- **Action item**:
Transcribe the records below. Leave every line exactly as written.

- **Records shown**:
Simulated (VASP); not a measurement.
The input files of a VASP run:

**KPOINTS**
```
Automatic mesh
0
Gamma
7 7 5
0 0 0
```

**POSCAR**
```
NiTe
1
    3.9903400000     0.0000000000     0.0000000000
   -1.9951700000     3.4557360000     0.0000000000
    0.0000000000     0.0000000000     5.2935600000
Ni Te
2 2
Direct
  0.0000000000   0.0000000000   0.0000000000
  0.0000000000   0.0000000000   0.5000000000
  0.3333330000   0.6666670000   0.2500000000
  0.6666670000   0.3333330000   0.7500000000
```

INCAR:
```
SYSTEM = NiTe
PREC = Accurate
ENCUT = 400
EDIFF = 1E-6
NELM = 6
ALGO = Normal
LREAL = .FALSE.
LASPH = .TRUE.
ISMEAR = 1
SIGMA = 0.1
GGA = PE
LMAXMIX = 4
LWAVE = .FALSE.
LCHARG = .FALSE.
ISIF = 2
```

- **Solution**:
Simulated (VASP); not a measurement.
The input files of a VASP run:

**KPOINTS**
```
Automatic mesh
0
Gamma
7 7 5
0 0 0
```

**POSCAR**
```
NiTe
1
    3.9903400000     0.0000000000     0.0000000000
   -1.9951700000     3.4557360000     0.0000000000
    0.0000000000     0.0000000000     5.2935600000
Ni Te
2 2
Direct
  0.0000000000   0.0000000000   0.0000000000
  0.0000000000   0.0000000000   0.5000000000
  0.3333330000   0.6666670000   0.2500000000
  0.6666670000   0.3333330000   0.7500000000
```

INCAR:
```
SYSTEM = NiTe
PREC = Accurate
ENCUT = 400
EDIFF = 1E-6
NELM = 6
ALGO = Normal
LREAL = .FALSE.
LASPH = .TRUE.
ISMEAR = 1
SIGMA = 0.1
GGA = PE
LMAXMIX = 4
LWAVE = .FALSE.
LCHARG = .FALSE.
ISIF = 2
```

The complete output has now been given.